**WORK REQUEST**
Copy the listing below line for line, starting at its first line and ending with the line that has "## Trends among" in it. Add nothing.

───

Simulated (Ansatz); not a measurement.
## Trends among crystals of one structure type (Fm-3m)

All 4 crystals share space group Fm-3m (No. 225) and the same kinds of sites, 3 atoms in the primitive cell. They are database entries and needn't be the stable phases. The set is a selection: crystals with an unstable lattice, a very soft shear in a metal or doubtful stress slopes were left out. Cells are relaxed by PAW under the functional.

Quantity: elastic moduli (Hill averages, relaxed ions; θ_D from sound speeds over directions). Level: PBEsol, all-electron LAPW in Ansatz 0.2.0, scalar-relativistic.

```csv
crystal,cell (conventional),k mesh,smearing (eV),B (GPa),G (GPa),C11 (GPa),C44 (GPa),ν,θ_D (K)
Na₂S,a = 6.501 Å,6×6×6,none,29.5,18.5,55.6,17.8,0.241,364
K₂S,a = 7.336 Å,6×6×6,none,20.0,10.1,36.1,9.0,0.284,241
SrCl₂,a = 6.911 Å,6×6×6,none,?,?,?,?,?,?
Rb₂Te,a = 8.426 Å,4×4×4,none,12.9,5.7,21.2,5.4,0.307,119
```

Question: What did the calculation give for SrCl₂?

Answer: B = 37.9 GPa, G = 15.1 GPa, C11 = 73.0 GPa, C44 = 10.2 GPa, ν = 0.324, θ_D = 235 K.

───

**ANSWER BOX**
Simulated (Ansatz); not a measurement.
## Trends among crystals of one structure type (Fm-3m)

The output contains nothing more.